*ASSIGNED TASK*:
From first line to last, the records below are to be duplicated exactly.

*RAW DATA*:
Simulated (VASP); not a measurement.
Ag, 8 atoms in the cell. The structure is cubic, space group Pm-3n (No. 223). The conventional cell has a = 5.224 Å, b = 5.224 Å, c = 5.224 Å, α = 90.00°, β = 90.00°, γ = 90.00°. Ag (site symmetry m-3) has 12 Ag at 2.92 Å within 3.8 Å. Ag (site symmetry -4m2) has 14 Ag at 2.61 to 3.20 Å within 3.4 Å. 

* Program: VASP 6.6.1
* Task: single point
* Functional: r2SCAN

*RESPONSE AREA*:
Simulated (VASP); not a measurement.
Ag, 8 atoms in the cell. The structure is cubic, space group Pm-3n (No. 223). The conventional cell has a = 5.224 Å, b = 5.224 Å, c = 5.224 Å, α = 90.00°, β = 90.00°, γ = 90.00°. Ag (site symmetry m-3) has 12 Ag at 2.92 Å within 3.8 Å. Ag (site symmetry -4m2) has 14 Ag at 2.61 to 3.20 Å within 3.4 Å. 

* Program: VASP 6.6.1
* Task: single point
* Functional: r2SCAN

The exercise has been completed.